> [Extracted records]
-------------------------

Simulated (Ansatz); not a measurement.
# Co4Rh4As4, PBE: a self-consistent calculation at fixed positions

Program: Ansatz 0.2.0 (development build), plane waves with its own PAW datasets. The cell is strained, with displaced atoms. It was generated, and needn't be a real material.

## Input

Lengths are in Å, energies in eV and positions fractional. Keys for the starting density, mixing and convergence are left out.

-------------------------

> [Requirement] Each record above should be retyped in full, exactly as shown.

> [Task response]
Simulated (Ansatz); not a measurement.
# Co4Rh4As4, PBE: a self-consistent calculation at fixed positions

Program: Ansatz 0.2.0 (development build), plane waves with its own PAW datasets. The cell is strained, with displaced atoms. It was generated, and needn't be a real material.

## Input

Lengths are in Å, energies in eV and positions fractional. Keys for the starting density, mixing and convergence are left out.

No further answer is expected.